◆ WORK ORDER:
Write out all the data again, exactly as it stands.

#####

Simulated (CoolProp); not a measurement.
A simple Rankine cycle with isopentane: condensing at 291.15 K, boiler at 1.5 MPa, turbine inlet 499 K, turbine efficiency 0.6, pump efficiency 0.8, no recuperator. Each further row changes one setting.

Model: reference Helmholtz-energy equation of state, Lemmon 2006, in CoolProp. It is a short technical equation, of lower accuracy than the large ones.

#####

◆ YOUR SOLUTION:
Simulated (CoolProp); not a measurement.
A simple Rankine cycle with isopentane: condensing at 291.15 K, boiler at 1.5 MPa, turbine inlet 499 K, turbine efficiency 0.6, pump efficiency 0.8, no recuperator. Each further row changes one setting.

Model: reference Helmholtz-energy equation of state, Lemmon 2006, in CoolProp. It is a short technical equation, of lower accuracy than the large ones.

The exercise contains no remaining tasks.